*Work item*: For the listing below, print exactly the lines from the line with "Frames of a" to the line with "Case: film shifted by (0, 0) in the plane.", both included, and nothing beyond them.

- Opening Delimiter -

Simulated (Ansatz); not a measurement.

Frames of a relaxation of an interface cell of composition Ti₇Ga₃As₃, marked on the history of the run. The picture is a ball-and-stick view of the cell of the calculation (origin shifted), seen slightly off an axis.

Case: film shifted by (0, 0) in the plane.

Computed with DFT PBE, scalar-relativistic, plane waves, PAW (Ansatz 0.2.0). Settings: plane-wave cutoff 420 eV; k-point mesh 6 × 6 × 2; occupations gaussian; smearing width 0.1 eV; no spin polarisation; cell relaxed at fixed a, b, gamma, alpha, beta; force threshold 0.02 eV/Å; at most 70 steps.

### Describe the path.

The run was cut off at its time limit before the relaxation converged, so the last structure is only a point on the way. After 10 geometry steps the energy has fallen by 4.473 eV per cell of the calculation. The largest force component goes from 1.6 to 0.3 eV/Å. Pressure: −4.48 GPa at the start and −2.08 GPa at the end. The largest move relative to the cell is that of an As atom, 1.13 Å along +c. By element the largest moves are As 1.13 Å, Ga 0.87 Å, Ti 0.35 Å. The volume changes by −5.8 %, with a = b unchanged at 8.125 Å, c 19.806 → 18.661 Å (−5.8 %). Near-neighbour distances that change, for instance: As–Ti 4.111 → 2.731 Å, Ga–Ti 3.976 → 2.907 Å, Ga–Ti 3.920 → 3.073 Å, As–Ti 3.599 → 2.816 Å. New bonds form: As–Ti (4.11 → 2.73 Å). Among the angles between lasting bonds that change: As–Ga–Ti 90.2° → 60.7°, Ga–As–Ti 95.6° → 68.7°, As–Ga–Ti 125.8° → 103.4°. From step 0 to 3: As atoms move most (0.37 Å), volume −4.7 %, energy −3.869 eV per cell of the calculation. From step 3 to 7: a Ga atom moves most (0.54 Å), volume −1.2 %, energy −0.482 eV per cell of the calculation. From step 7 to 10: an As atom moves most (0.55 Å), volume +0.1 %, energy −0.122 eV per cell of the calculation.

- Closing Delimiter -

*Answer area*:
Frames of a relaxation of an interface cell of composition Ti₇Ga₃As₃, marked on the history of the run. The picture is a ball-and-stick view of the cell of the calculation (origin shifted), seen slightly off an axis.

Case: film shifted by (0, 0) in the plane.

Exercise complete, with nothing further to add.